%%
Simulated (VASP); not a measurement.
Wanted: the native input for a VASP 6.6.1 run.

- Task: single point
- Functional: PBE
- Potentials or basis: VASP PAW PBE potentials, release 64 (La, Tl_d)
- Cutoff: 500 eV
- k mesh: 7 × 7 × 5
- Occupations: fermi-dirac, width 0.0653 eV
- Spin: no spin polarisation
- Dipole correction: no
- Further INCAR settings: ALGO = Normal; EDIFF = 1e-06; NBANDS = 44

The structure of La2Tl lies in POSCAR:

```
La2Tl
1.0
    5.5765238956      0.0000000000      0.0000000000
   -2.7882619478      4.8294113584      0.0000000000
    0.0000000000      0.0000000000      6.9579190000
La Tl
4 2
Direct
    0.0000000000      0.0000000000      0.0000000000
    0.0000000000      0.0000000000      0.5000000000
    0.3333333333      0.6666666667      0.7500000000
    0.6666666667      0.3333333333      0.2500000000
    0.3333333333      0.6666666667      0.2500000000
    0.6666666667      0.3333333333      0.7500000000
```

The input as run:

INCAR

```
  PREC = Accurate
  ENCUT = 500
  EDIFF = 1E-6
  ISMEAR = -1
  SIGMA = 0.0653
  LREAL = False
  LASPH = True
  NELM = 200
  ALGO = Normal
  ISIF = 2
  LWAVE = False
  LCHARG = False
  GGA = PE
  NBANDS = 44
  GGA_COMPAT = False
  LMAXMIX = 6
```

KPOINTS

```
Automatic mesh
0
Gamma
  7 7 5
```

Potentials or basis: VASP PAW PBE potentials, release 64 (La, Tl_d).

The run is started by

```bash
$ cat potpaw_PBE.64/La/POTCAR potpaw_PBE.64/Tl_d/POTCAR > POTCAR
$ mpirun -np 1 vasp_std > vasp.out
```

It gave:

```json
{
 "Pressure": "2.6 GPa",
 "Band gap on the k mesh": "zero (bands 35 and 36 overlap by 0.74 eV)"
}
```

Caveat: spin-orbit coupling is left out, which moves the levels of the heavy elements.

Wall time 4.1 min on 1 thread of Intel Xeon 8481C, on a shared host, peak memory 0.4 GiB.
%%

ACTIVITY =>
Nothing but the lines from the first line of the data through the line with "- Occupations: fermi-dirac, width 0.0653 eV" should be returned, exactly as they appear, both ends included.

WRITTEN SOLUTION =>
Simulated (VASP); not a measurement.
Wanted: the native input for a VASP 6.6.1 run.

- Task: single point
- Functional: PBE
- Potentials or basis: VASP PAW PBE potentials, release 64 (La, Tl_d)
- Cutoff: 500 eV
- k mesh: 7 × 7 × 5
- Occupations: fermi-dirac, width 0.0653 eV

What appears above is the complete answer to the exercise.